*** PROVIDED MATERIAL ***

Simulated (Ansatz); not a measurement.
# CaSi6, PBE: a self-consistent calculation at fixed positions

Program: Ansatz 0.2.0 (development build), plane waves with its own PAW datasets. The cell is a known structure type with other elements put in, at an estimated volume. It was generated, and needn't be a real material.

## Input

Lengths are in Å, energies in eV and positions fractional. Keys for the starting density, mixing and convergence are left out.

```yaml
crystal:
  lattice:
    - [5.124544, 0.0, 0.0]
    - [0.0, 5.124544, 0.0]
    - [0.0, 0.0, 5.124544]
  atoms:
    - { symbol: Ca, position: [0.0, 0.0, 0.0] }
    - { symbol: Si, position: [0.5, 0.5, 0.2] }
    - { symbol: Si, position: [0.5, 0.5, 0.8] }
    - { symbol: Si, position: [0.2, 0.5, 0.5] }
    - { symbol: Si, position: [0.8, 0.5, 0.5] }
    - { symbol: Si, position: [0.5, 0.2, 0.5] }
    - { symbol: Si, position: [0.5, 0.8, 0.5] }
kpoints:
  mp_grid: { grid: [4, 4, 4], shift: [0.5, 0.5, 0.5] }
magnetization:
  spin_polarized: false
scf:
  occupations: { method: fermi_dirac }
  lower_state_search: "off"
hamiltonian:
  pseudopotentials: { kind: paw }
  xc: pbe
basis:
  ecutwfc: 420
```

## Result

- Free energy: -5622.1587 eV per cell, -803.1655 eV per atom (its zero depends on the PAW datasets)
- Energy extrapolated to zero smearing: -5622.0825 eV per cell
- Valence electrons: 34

*** End of PROVIDED MATERIAL ***

■ WORK REQUEST
The answer must be an exact copy of every entry.

■ TASK ANSWER
Simulated (Ansatz); not a measurement.
# CaSi6, PBE: a self-consistent calculation at fixed positions

Program: Ansatz 0.2.0 (development build), plane waves with its own PAW datasets. The cell is a known structure type with other elements put in, at an estimated volume. It was generated, and needn't be a real material.

## Input

Lengths are in Å, energies in eV and positions fractional. Keys for the starting density, mixing and convergence are left out.

```yaml
crystal:
  lattice:
    - [5.124544, 0.0, 0.0]
    - [0.0, 5.124544, 0.0]
    - [0.0, 0.0, 5.124544]
  atoms:
    - { symbol: Ca, position: [0.0, 0.0, 0.0] }
    - { symbol: Si, position: [0.5, 0.5, 0.2] }
    - { symbol: Si, position: [0.5, 0.5, 0.8] }
    - { symbol: Si, position: [0.2, 0.5, 0.5] }
    - { symbol: Si, position: [0.8, 0.5, 0.5] }
    - { symbol: Si, position: [0.5, 0.2, 0.5] }
    - { symbol: Si, position: [0.5, 0.8, 0.5] }
kpoints:
  mp_grid: { grid: [4, 4, 4], shift: [0.5, 0.5, 0.5] }
magnetization:
  spin_polarized: false
scf:
  occupations: { method: fermi_dirac }
  lower_state_search: "off"
hamiltonian:
  pseudopotentials: { kind: paw }
  xc: pbe
basis:
  ecutwfc: 420
```

## Result

- Free energy: -5622.1587 eV per cell, -803.1655 eV per atom (its zero depends on the PAW datasets)
- Energy extrapolated to zero smearing: -5622.0825 eV per cell
- Valence electrons: 34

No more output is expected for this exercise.